INFORMATION:
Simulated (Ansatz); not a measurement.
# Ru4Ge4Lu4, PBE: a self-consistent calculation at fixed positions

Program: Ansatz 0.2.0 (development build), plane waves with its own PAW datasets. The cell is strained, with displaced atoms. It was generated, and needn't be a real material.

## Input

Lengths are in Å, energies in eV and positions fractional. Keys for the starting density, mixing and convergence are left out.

REQUIREMENT:
Every record above is to be transcribed exactly.

EXERCISE SOLUTION:
Simulated (Ansatz); not a measurement.
# Ru4Ge4Lu4, PBE: a self-consistent calculation at fixed positions

Program: Ansatz 0.2.0 (development build), plane waves with its own PAW datasets. The cell is strained, with displaced atoms. It was generated, and needn't be a real material.

## Input

Lengths are in Å, energies in eV and positions fractional. Keys for the starting density, mixing and convergence are left out.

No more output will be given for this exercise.